ENTRIES SUPPLIED
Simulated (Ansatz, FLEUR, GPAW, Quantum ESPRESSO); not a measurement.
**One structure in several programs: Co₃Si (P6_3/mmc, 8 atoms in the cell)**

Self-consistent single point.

EXERCISE
The listing above should be returned in full, exactly as shown.

TASK SOLUTION
Simulated (Ansatz, FLEUR, GPAW, Quantum ESPRESSO); not a measurement.
**One structure in several programs: Co₃Si (P6_3/mmc, 8 atoms in the cell)**

Self-consistent single point.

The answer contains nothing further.